DATASET —
-------------------------

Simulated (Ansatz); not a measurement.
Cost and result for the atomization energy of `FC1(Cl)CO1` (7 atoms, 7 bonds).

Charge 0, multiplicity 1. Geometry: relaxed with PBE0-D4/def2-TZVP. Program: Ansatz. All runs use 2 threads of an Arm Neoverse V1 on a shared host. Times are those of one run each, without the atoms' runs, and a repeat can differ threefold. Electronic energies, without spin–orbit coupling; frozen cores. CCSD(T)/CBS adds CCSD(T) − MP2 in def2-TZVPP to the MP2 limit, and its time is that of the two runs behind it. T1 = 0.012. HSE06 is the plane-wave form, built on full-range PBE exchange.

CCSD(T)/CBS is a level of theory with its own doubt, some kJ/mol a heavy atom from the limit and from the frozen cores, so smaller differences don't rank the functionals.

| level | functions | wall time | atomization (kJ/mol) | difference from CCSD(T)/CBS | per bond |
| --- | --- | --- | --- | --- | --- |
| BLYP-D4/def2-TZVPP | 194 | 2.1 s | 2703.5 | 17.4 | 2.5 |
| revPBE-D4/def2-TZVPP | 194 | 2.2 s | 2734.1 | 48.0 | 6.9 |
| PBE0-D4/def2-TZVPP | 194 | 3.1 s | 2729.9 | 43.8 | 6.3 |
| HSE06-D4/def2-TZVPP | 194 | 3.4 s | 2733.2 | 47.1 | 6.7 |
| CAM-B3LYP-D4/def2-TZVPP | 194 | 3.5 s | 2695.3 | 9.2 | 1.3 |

-------------------------

Repeat all the lines above, keeping them exactly as they are.

Simulated (Ansatz); not a measurement.
Cost and result for the atomization energy of `FC1(Cl)CO1` (7 atoms, 7 bonds).

Charge 0, multiplicity 1. Geometry: relaxed with PBE0-D4/def2-TZVP. Program: Ansatz. All runs use 2 threads of an Arm Neoverse V1 on a shared host. Times are those of one run each, without the atoms' runs, and a repeat can differ threefold. Electronic energies, without spin–orbit coupling; frozen cores. CCSD(T)/CBS adds CCSD(T) − MP2 in def2-TZVPP to the MP2 limit, and its time is that of the two runs behind it. T1 = 0.012. HSE06 is the plane-wave form, built on full-range PBE exchange.

CCSD(T)/CBS is a level of theory with its own doubt, some kJ/mol a heavy atom from the limit and from the frozen cores, so smaller differences don't rank the functionals.

| level | functions | wall time | atomization (kJ/mol) | difference from CCSD(T)/CBS | per bond |
| --- | --- | --- | --- | --- | --- |
| BLYP-D4/def2-TZVPP | 194 | 2.1 s | 2703.5 | 17.4 | 2.5 |
| revPBE-D4/def2-TZVPP | 194 | 2.2 s | 2734.1 | 48.0 | 6.9 |
| PBE0-D4/def2-TZVPP | 194 | 3.1 s | 2729.9 | 43.8 | 6.3 |
| HSE06-D4/def2-TZVPP | 194 | 3.4 s | 2733.2 | 47.1 | 6.7 |
| CAM-B3LYP-D4/def2-TZVPP | 194 | 3.5 s | 2695.3 | 9.2 | 1.3 |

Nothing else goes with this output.